Supplied entries:
- - - - -

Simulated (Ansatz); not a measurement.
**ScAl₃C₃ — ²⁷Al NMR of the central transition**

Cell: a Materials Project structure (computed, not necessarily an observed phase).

- - - - -

Activity:
Reproduce all entries. Keep them exact.

Worked solution:
Simulated (Ansatz); not a measurement.
**ScAl₃C₃ — ²⁷Al NMR of the central transition**

Cell: a Materials Project structure (computed, not necessarily an observed phase).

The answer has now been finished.